EXCERPTED RECORDS:
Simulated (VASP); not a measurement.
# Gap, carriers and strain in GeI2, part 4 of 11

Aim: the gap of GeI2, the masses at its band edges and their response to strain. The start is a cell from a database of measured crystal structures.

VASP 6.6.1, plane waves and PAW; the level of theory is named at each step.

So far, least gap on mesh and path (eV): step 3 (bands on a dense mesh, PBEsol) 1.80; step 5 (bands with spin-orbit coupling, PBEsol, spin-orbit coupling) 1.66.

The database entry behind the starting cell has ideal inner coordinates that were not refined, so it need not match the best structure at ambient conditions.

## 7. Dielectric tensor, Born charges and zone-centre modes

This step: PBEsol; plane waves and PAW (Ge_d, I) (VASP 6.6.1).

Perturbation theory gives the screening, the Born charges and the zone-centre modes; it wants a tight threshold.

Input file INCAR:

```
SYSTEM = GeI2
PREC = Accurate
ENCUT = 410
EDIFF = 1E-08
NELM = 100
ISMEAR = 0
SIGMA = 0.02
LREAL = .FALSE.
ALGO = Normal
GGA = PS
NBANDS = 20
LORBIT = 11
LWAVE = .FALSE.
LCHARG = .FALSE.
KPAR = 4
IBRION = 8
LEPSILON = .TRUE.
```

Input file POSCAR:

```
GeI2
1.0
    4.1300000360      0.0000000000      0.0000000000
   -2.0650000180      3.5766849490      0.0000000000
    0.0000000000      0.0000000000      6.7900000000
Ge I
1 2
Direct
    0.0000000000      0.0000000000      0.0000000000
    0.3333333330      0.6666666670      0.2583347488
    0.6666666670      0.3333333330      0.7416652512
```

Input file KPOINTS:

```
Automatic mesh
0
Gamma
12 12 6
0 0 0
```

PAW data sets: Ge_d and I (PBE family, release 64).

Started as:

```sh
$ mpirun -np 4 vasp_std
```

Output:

REQUIREMENT: Exact duplication is required for the lines above, from the line that contains "Aim: the gap" to the line that contains "This step: PBEsol;", inclusive; omit all others.

ANSWER AREA:
Aim: the gap of GeI2, the masses at its band edges and their response to strain. The start is a cell from a database of measured crystal structures.

VASP 6.6.1, plane waves and PAW; the level of theory is named at each step.

So far, least gap on mesh and path (eV): step 3 (bands on a dense mesh, PBEsol) 1.80; step 5 (bands with spin-orbit coupling, PBEsol, spin-orbit coupling) 1.66.

The database entry behind the starting cell has ideal inner coordinates that were not refined, so it need not match the best structure at ambient conditions.

## 7. Dielectric tensor, Born charges and zone-centre modes

This step: PBEsol; plane waves and PAW (Ge_d, I) (VASP 6.6.1).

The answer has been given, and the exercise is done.